## BRIEF
Below is a set of entries; copy all of them exactly.

## SUPPLIED RECORDS
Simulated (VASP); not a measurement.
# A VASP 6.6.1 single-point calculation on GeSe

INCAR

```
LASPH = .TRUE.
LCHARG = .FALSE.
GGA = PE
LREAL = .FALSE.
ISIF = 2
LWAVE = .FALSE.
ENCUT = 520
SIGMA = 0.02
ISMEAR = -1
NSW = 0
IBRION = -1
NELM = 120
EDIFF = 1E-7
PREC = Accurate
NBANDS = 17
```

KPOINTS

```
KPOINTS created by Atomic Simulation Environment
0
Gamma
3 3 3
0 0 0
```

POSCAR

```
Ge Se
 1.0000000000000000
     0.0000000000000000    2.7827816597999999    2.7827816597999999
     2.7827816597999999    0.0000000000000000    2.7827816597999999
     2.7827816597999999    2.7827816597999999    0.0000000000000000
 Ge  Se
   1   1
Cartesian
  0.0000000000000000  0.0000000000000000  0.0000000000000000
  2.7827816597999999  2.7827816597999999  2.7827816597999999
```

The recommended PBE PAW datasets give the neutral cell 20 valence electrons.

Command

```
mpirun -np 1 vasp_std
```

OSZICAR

## RESPONSE AREA
Simulated (VASP); not a measurement.
# A VASP 6.6.1 single-point calculation on GeSe

INCAR

```
LASPH = .TRUE.
LCHARG = .FALSE.
GGA = PE
LREAL = .FALSE.
ISIF = 2
LWAVE = .FALSE.
ENCUT = 520
SIGMA = 0.02
ISMEAR = -1
NSW = 0
IBRION = -1
NELM = 120
EDIFF = 1E-7
PREC = Accurate
NBANDS = 17
```

KPOINTS

```
KPOINTS created by Atomic Simulation Environment
0
Gamma
3 3 3
0 0 0
```

POSCAR

```
Ge Se
 1.0000000000000000
     0.0000000000000000    2.7827816597999999    2.7827816597999999
     2.7827816597999999    0.0000000000000000    2.7827816597999999
     2.7827816597999999    2.7827816597999999    0.0000000000000000
 Ge  Se
   1   1
Cartesian
  0.0000000000000000  0.0000000000000000  0.0000000000000000
  2.7827816597999999  2.7827816597999999  2.7827816597999999
```

The recommended PBE PAW datasets give the neutral cell 20 valence electrons.

Command

```
mpirun -np 1 vasp_std
```

OSZICAR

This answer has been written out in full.